• _Available data_:
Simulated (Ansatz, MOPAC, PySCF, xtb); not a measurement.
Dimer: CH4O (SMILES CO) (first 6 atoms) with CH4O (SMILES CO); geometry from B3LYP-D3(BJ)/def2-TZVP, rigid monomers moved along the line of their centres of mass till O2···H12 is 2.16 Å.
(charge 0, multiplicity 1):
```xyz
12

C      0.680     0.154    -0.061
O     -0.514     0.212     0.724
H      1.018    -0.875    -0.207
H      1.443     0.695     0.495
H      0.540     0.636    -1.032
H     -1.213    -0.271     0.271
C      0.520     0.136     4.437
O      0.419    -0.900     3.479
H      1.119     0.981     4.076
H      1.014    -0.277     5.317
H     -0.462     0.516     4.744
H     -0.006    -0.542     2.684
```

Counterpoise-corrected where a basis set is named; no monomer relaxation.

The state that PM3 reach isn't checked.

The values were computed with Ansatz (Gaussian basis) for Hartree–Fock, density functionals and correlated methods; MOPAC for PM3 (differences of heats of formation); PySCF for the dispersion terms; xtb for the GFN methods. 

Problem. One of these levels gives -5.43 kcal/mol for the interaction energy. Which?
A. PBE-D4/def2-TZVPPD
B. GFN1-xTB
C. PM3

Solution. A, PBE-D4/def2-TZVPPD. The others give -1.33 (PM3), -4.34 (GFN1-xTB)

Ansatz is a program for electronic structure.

• _Work order_: From the records above, print only the lines between the one holding "Dimer: CH4O (SMILES" and the one holding "The values were", inclusive, exactly as they stand.

• _Written reply_:
Dimer: CH4O (SMILES CO) (first 6 atoms) with CH4O (SMILES CO); geometry from B3LYP-D3(BJ)/def2-TZVP, rigid monomers moved along the line of their centres of mass till O2···H12 is 2.16 Å.
(charge 0, multiplicity 1):
```xyz
12

C      0.680     0.154    -0.061
O     -0.514     0.212     0.724
H      1.018    -0.875    -0.207
H      1.443     0.695     0.495
H      0.540     0.636    -1.032
H     -1.213    -0.271     0.271
C      0.520     0.136     4.437
O      0.419    -0.900     3.479
H      1.119     0.981     4.076
H      1.014    -0.277     5.317
H     -0.462     0.516     4.744
H     -0.006    -0.542     2.684
```

Counterpoise-corrected where a basis set is named; no monomer relaxation.

The state that PM3 reach isn't checked.

The values were computed with Ansatz (Gaussian basis) for Hartree–Fock, density functionals and correlated methods; MOPAC for PM3 (differences of heats of formation); PySCF for the dispersion terms; xtb for the GFN methods. 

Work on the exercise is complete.